◇ ◇ ◇

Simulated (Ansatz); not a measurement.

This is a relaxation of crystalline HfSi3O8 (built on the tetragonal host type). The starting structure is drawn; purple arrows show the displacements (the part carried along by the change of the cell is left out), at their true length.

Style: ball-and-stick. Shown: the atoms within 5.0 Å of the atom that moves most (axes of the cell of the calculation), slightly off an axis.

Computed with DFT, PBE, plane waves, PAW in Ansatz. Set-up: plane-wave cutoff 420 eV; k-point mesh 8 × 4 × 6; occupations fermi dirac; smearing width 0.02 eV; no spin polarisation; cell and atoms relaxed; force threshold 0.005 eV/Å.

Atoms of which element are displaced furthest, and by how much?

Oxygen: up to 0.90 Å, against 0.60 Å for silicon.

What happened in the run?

◇ ◇ ◇

ASSIGNED TASK: The whole of the data is to be copied out word for word.

YOUR SOLUTION:
Simulated (Ansatz); not a measurement.

This is a relaxation of crystalline HfSi3O8 (built on the tetragonal host type). The starting structure is drawn; purple arrows show the displacements (the part carried along by the change of the cell is left out), at their true length.

Style: ball-and-stick. Shown: the atoms within 5.0 Å of the atom that moves most (axes of the cell of the calculation), slightly off an axis.

Computed with DFT, PBE, plane waves, PAW in Ansatz. Set-up: plane-wave cutoff 420 eV; k-point mesh 8 × 4 × 6; occupations fermi dirac; smearing width 0.02 eV; no spin polarisation; cell and atoms relaxed; force threshold 0.005 eV/Å.

Atoms of which element are displaced furthest, and by how much?

Oxygen: up to 0.90 Å, against 0.60 Å for silicon.

What happened in the run?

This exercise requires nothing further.